> [Task item]:
The following data has a line with "Hardware: 1 thread" and a line with "Q: Estimate the wall time of this run.". Write out exactly those lines and all the lines between them.

> [Information given]:
== Segment start ==

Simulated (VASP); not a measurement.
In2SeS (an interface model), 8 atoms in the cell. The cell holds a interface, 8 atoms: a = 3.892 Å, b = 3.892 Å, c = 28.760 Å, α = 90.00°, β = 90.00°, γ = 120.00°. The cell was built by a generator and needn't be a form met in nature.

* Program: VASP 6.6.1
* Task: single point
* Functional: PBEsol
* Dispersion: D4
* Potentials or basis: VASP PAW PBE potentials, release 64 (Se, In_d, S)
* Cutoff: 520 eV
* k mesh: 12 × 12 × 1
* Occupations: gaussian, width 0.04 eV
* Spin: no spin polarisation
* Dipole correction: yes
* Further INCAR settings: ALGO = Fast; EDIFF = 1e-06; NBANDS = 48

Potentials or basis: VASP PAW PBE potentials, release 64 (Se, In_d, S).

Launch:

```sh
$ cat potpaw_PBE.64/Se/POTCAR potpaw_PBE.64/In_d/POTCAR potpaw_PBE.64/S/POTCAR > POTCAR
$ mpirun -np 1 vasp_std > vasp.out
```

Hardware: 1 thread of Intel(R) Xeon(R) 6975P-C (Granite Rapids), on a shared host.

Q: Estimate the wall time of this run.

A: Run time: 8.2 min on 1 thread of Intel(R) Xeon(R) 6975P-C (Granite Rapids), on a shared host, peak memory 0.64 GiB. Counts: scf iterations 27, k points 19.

== Segment end ==

> [Exercise response]:
Hardware: 1 thread of Intel(R) Xeon(R) 6975P-C (Granite Rapids), on a shared host.

Q: Estimate the wall time of this run.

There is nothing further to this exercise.